# Requirement
Every record that appears below should be transcribed exactly.

BEGIN Data extracts

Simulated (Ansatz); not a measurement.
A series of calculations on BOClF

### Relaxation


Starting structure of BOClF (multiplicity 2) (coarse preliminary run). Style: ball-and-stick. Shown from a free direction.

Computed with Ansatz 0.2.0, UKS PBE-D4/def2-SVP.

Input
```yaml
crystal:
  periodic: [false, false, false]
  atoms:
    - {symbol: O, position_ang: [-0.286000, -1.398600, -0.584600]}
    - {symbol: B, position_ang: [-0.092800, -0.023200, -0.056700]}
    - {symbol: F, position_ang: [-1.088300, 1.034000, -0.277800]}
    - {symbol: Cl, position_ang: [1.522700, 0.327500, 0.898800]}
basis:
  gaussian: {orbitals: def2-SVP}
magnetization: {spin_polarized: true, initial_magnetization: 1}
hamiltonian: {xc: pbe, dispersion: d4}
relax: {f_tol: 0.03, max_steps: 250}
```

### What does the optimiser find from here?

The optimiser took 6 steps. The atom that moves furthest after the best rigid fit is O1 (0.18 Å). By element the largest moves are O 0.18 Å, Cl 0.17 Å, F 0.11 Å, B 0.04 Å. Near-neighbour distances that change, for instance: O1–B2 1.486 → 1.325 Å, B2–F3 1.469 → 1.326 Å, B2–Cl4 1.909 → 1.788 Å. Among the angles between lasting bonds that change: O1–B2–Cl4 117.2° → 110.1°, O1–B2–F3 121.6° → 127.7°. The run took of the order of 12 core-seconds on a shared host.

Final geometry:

END Data extracts

# Task answer
Simulated (Ansatz); not a measurement.
A series of calculations on BOClF

### Relaxation


Starting structure of BOClF (multiplicity 2) (coarse preliminary run). Style: ball-and-stick. Shown from a free direction.

Computed with Ansatz 0.2.0, UKS PBE-D4/def2-SVP.

Input
```yaml
crystal:
  periodic: [false, false, false]
  atoms:
    - {symbol: O, position_ang: [-0.286000, -1.398600, -0.584600]}
    - {symbol: B, position_ang: [-0.092800, -0.023200, -0.056700]}
    - {symbol: F, position_ang: [-1.088300, 1.034000, -0.277800]}
    - {symbol: Cl, position_ang: [1.522700, 0.327500, 0.898800]}
basis:
  gaussian: {orbitals: def2-SVP}
magnetization: {spin_polarized: true, initial_magnetization: 1}
hamiltonian: {xc: pbe, dispersion: d4}
relax: {f_tol: 0.03, max_steps: 250}
```

### What does the optimiser find from here?

The optimiser took 6 steps. The atom that moves furthest after the best rigid fit is O1 (0.18 Å). By element the largest moves are O 0.18 Å, Cl 0.17 Å, F 0.11 Å, B 0.04 Å. Near-neighbour distances that change, for instance: O1–B2 1.486 → 1.325 Å, B2–F3 1.469 → 1.326 Å, B2–Cl4 1.909 → 1.788 Å. Among the angles between lasting bonds that change: O1–B2–Cl4 117.2° → 110.1°, O1–B2–F3 121.6° → 127.7°. The run took of the order of 12 core-seconds on a shared host.

Final geometry:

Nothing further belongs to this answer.